(Stored data begins)

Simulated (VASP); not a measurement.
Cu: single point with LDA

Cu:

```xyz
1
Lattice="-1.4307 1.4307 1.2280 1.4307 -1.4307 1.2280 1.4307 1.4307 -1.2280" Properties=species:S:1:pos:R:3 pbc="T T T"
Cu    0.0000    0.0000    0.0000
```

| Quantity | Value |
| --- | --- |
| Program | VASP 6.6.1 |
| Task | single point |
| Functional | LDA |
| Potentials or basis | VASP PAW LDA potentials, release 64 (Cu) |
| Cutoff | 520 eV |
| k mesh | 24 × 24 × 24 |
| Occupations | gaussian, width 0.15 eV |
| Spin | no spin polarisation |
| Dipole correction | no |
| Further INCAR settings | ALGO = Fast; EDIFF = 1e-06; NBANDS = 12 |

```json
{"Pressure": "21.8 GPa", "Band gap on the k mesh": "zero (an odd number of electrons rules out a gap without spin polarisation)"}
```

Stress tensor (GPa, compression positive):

(Stored data ends)

Action item: Above are the entries. Output exactly the lines beginning with the line that has "VASP 6.6.1 |" and ending with the line that has "correction | no |".

Answer section:
| Program | VASP 6.6.1 |
| Task | single point |
| Functional | LDA |
| Potentials or basis | VASP PAW LDA potentials, release 64 (Cu) |
| Cutoff | 520 eV |
| k mesh | 24 × 24 × 24 |
| Occupations | gaussian, width 0.15 eV |
| Spin | no spin polarisation |
| Dipole correction | no |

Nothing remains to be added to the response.